- Action item
Stop after the line containing "Space group P-3m1": print each line exactly from the first line of the listing up to that point.

_ _ _ _ _ _ _

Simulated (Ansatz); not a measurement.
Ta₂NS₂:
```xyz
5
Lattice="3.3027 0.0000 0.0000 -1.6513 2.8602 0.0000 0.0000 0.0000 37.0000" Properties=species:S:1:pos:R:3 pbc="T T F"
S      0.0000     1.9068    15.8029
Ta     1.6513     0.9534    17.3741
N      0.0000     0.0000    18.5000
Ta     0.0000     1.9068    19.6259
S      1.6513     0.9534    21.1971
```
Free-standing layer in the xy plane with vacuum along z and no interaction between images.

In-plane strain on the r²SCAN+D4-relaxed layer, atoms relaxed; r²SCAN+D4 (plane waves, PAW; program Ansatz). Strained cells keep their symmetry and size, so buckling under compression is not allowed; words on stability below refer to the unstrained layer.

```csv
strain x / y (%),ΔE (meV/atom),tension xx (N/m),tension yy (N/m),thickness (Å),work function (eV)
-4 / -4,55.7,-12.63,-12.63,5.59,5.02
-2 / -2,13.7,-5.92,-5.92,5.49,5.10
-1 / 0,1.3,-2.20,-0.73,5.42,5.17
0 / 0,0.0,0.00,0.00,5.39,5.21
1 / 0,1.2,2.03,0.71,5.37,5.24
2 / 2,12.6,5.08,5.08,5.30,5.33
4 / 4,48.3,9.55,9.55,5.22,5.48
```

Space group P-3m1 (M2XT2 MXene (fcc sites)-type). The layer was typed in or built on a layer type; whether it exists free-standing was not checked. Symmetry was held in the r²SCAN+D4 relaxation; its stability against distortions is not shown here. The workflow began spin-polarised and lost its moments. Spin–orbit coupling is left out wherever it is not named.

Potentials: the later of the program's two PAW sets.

_ _ _ _ _ _ _

- Solution
Simulated (Ansatz); not a measurement.
Ta₂NS₂:
```xyz
5
Lattice="3.3027 0.0000 0.0000 -1.6513 2.8602 0.0000 0.0000 0.0000 37.0000" Properties=species:S:1:pos:R:3 pbc="T T F"
S      0.0000     1.9068    15.8029
Ta     1.6513     0.9534    17.3741
N      0.0000     0.0000    18.5000
Ta     0.0000     1.9068    19.6259
S      1.6513     0.9534    21.1971
```
Free-standing layer in the xy plane with vacuum along z and no interaction between images.

In-plane strain on the r²SCAN+D4-relaxed layer, atoms relaxed; r²SCAN+D4 (plane waves, PAW; program Ansatz). Strained cells keep their symmetry and size, so buckling under compression is not allowed; words on stability below refer to the unstrained layer.

```csv
strain x / y (%),ΔE (meV/atom),tension xx (N/m),tension yy (N/m),thickness (Å),work function (eV)
-4 / -4,55.7,-12.63,-12.63,5.59,5.02
-2 / -2,13.7,-5.92,-5.92,5.49,5.10
-1 / 0,1.3,-2.20,-0.73,5.42,5.17
0 / 0,0.0,0.00,0.00,5.39,5.21
1 / 0,1.2,2.03,0.71,5.37,5.24
2 / 2,12.6,5.08,5.08,5.30,5.33
4 / 4,48.3,9.55,9.55,5.22,5.48
```

Space group P-3m1 (M2XT2 MXene (fcc sites)-type). The layer was typed in or built on a layer type; whether it exists free-standing was not checked. Symmetry was held in the r²SCAN+D4 relaxation; its stability against distortions is not shown here. The workflow began spin-polarised and lost its moments. Spin–orbit coupling is left out wherever it is not named.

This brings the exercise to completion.